**Required action**
From the first line to the last, copy the data below word for word.

**Exercise data**
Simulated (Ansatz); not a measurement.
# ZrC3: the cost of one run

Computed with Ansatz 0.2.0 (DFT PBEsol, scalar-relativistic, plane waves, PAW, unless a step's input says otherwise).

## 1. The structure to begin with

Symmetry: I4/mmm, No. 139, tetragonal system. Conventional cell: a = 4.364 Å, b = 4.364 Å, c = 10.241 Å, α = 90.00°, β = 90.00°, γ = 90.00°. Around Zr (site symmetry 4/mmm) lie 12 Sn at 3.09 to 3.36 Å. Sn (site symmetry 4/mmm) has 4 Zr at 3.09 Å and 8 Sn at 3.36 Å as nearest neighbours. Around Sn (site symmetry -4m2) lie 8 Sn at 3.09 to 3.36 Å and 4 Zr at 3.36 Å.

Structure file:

**Task response**
Simulated (Ansatz); not a measurement.
# ZrC3: the cost of one run

Computed with Ansatz 0.2.0 (DFT PBEsol, scalar-relativistic, plane waves, PAW, unless a step's input says otherwise).

## 1. The structure to begin with

Symmetry: I4/mmm, No. 139, tetragonal system. Conventional cell: a = 4.364 Å, b = 4.364 Å, c = 10.241 Å, α = 90.00°, β = 90.00°, γ = 90.00°. Around Zr (site symmetry 4/mmm) lie 12 Sn at 3.09 to 3.36 Å. Sn (site symmetry 4/mmm) has 4 Zr at 3.09 Å and 8 Sn at 3.36 Å as nearest neighbours. Around Sn (site symmetry -4m2) lie 8 Sn at 3.09 to 3.36 Å and 4 Zr at 3.36 Å.

Structure file:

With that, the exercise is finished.